▸ Exercise: Of the entries below, restate word for word only the section that runs from the line with "parent (meV/atom) |" to the line with "Q: Fit the rows", counting both ends.

▸ Data for review:
------------------------------------------------------------------------

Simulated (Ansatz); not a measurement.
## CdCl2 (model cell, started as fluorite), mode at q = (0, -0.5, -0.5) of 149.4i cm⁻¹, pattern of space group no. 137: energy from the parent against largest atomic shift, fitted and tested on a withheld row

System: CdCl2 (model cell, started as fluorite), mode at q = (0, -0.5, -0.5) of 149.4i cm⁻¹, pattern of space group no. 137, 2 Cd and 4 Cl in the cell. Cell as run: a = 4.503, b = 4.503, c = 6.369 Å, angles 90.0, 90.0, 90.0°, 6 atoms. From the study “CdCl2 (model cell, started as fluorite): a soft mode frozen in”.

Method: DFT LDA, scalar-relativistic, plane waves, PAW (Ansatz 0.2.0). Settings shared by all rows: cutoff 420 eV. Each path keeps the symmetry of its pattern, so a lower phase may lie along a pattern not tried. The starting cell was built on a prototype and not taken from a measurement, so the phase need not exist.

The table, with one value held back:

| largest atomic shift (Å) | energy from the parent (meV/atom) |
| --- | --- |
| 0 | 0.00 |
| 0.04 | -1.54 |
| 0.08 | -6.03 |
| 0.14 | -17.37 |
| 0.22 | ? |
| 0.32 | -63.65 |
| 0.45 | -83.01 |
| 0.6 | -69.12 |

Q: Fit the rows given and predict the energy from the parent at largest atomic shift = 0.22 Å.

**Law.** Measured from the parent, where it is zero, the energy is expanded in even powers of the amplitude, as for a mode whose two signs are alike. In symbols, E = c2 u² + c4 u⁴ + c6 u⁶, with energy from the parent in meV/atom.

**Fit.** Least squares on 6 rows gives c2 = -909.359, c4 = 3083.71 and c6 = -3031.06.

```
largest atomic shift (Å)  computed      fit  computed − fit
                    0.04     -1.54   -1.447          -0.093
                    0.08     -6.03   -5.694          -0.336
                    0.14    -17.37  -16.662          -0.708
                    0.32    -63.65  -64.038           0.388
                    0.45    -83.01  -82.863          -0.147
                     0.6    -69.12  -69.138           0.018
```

------------------------------------------------------------------------

▸ Task response:
| largest atomic shift (Å) | energy from the parent (meV/atom) |
| --- | --- |
| 0 | 0.00 |
| 0.04 | -1.54 |
| 0.08 | -6.03 |
| 0.14 | -17.37 |
| 0.22 | ? |
| 0.32 | -63.65 |
| 0.45 | -83.01 |
| 0.6 | -69.12 |

Q: Fit the rows given and predict the energy from the parent at largest atomic shift = 0.22 Å.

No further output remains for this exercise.